(Assignment) Only the lines of the data below from the one with "- HSE06, band gap: 0.61 eV" through the one with "- HSE06, lowest" are wanted. Repeat them exactly.

---------- Records provided ----------

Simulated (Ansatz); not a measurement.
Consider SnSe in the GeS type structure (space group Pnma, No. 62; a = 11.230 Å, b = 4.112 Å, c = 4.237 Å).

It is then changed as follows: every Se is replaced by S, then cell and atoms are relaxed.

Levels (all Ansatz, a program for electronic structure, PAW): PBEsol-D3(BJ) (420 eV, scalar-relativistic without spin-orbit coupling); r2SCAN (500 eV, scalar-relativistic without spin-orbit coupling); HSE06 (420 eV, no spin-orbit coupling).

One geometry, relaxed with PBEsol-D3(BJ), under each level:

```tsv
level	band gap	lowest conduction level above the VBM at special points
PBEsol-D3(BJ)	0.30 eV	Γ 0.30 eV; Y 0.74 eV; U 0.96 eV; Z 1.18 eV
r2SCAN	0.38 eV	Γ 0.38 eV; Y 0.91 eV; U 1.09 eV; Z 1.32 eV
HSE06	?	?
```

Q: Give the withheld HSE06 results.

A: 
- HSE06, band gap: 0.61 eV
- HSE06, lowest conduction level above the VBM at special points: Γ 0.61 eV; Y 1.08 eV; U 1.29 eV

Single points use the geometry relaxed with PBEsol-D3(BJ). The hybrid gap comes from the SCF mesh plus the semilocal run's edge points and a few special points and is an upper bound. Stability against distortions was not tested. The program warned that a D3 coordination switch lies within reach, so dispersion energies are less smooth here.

----------

(Solution)
- HSE06, band gap: 0.61 eV
- HSE06, lowest conduction level above the VBM at special points: Γ 0.61 eV; Y 1.08 eV; U 1.29 eV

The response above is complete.